BEGIN EXERCISE DATA

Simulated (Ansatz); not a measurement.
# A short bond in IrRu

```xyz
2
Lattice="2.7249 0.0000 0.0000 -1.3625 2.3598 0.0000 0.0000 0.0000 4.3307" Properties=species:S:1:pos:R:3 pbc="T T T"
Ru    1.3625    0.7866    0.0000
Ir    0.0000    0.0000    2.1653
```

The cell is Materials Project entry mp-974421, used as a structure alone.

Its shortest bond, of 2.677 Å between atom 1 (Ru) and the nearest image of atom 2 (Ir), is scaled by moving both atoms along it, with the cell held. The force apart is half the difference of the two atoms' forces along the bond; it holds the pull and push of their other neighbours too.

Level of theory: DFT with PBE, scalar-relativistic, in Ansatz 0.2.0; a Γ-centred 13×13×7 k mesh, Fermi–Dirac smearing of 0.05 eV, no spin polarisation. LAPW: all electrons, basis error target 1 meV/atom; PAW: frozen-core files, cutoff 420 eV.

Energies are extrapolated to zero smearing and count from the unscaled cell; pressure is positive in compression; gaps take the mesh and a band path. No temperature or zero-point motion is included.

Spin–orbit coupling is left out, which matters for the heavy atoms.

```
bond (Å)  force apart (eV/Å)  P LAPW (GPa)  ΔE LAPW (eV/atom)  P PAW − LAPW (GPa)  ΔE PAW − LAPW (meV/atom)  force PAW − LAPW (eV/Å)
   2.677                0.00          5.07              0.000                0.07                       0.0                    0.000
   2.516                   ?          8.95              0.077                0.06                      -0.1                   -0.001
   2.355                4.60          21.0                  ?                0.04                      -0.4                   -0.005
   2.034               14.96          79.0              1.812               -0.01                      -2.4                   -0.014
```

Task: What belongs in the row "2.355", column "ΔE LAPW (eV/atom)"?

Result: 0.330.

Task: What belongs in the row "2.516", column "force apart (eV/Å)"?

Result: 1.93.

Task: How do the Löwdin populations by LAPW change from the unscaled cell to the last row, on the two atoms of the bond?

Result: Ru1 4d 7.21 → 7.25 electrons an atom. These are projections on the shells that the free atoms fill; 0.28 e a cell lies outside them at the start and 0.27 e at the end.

END EXERCISE DATA

■ BRIEF:
Set down, exactly as written, each line of the data from its opening line through the one containing "The cell is". Output nothing more.

■ REPLY:
Simulated (Ansatz); not a measurement.
# A short bond in IrRu

```xyz
2
Lattice="2.7249 0.0000 0.0000 -1.3625 2.3598 0.0000 0.0000 0.0000 4.3307" Properties=species:S:1:pos:R:3 pbc="T T T"
Ru    1.3625    0.7866    0.0000
Ir    0.0000    0.0000    2.1653
```

The cell is Materials Project entry mp-974421, used as a structure alone.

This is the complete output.